_Action item_
In the material below, find the line containing "Q: Predict the new density." and the line containing "A: The density", then reproduce exactly both of them and every line between, and nothing else.

** Opening Information provided block **

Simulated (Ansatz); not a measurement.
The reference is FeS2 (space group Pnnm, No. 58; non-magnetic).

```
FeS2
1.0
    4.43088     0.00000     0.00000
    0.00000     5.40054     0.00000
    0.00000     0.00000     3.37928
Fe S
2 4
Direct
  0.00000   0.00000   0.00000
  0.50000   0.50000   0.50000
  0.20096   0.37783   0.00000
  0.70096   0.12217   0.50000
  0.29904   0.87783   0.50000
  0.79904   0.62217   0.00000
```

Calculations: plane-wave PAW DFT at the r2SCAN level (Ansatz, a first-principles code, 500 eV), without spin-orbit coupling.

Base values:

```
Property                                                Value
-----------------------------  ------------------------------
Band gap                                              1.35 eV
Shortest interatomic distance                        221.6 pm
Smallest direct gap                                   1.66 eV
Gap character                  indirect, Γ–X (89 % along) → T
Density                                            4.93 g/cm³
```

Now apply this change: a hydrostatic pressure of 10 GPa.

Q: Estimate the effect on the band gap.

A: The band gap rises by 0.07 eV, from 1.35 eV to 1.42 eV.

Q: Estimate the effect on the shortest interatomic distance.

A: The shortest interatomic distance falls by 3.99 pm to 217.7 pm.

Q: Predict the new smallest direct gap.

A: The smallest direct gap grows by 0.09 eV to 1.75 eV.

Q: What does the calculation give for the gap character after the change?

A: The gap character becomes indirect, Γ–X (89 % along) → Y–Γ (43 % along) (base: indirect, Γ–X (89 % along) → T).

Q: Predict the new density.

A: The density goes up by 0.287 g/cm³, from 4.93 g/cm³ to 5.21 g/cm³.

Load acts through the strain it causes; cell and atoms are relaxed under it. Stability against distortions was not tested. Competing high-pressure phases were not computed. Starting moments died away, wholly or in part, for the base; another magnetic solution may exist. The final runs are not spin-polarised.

** Closing Information provided block **

_Answer area_
Q: Predict the new density.

A: The density goes up by 0.287 g/cm³, from 4.93 g/cm³ to 5.21 g/cm³.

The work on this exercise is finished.